## Material shown
········

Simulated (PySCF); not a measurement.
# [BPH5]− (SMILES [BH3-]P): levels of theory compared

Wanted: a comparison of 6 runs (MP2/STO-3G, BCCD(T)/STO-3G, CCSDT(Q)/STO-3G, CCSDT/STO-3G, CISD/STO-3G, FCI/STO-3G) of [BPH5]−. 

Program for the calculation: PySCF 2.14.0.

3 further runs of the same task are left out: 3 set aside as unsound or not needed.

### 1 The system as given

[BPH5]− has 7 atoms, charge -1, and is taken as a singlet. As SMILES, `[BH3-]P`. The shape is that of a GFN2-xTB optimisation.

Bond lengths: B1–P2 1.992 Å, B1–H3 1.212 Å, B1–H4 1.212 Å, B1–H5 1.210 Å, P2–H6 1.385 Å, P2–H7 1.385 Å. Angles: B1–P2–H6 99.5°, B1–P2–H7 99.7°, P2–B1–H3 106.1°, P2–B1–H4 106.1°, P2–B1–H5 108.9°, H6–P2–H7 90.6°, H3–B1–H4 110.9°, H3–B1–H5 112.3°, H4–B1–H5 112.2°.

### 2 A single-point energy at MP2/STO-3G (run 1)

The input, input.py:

········

## Brief
Please print verbatim each line from the first line of the entries above to the line that contains "### 1 The system as given", inclusive, and nothing more.

## Your response
Simulated (PySCF); not a measurement.
# [BPH5]− (SMILES [BH3-]P): levels of theory compared

Wanted: a comparison of 6 runs (MP2/STO-3G, BCCD(T)/STO-3G, CCSDT(Q)/STO-3G, CCSDT/STO-3G, CISD/STO-3G, FCI/STO-3G) of [BPH5]−. 

Program for the calculation: PySCF 2.14.0.

3 further runs of the same task are left out: 3 set aside as unsound or not needed.

### 1 The system as given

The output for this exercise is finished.